### Action item
Quote only the lines from the top of the listing below down to and including the line with "- Spin: collinear".

### Extracted entries
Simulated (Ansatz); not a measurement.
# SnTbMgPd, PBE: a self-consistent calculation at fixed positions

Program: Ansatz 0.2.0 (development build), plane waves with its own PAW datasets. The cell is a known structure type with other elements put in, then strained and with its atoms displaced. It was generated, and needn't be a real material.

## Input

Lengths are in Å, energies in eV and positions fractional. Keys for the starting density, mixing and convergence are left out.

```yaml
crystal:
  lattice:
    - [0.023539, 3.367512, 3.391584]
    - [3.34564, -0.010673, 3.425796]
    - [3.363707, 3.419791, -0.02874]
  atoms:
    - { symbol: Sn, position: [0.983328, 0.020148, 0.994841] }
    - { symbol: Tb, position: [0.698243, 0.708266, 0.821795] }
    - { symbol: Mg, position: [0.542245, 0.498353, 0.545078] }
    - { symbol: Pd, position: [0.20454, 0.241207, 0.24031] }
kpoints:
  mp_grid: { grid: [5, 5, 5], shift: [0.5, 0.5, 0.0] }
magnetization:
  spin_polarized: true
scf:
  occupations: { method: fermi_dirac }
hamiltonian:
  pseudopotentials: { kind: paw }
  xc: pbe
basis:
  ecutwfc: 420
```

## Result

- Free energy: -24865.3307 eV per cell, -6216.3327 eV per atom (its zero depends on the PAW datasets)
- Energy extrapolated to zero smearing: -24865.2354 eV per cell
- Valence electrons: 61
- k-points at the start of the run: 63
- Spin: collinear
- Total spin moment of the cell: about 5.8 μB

### Response area
Simulated (Ansatz); not a measurement.
# SnTbMgPd, PBE: a self-consistent calculation at fixed positions

Program: Ansatz 0.2.0 (development build), plane waves with its own PAW datasets. The cell is a known structure type with other elements put in, then strained and with its atoms displaced. It was generated, and needn't be a real material.

## Input

Lengths are in Å, energies in eV and positions fractional. Keys for the starting density, mixing and convergence are left out.

```yaml
crystal:
  lattice:
    - [0.023539, 3.367512, 3.391584]
    - [3.34564, -0.010673, 3.425796]
    - [3.363707, 3.419791, -0.02874]
  atoms:
    - { symbol: Sn, position: [0.983328, 0.020148, 0.994841] }
    - { symbol: Tb, position: [0.698243, 0.708266, 0.821795] }
    - { symbol: Mg, position: [0.542245, 0.498353, 0.545078] }
    - { symbol: Pd, position: [0.20454, 0.241207, 0.24031] }
kpoints:
  mp_grid: { grid: [5, 5, 5], shift: [0.5, 0.5, 0.0] }
magnetization:
  spin_polarized: true
scf:
  occupations: { method: fermi_dirac }
hamiltonian:
  pseudopotentials: { kind: paw }
  xc: pbe
basis:
  ecutwfc: 420
```

## Result

- Free energy: -24865.3307 eV per cell, -6216.3327 eV per atom (its zero depends on the PAW datasets)
- Energy extrapolated to zero smearing: -24865.2354 eV per cell
- Valence electrons: 61
- k-points at the start of the run: 63
- Spin: collinear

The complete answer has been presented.